REQUIREMENT
From the first line to the last, return the material exactly.

SUPPLIED DATA
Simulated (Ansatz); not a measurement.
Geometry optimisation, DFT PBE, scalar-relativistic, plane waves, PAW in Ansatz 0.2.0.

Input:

EXERCISE RESPONSE
Simulated (Ansatz); not a measurement.
Geometry optimisation, DFT PBE, scalar-relativistic, plane waves, PAW in Ansatz 0.2.0.

Input:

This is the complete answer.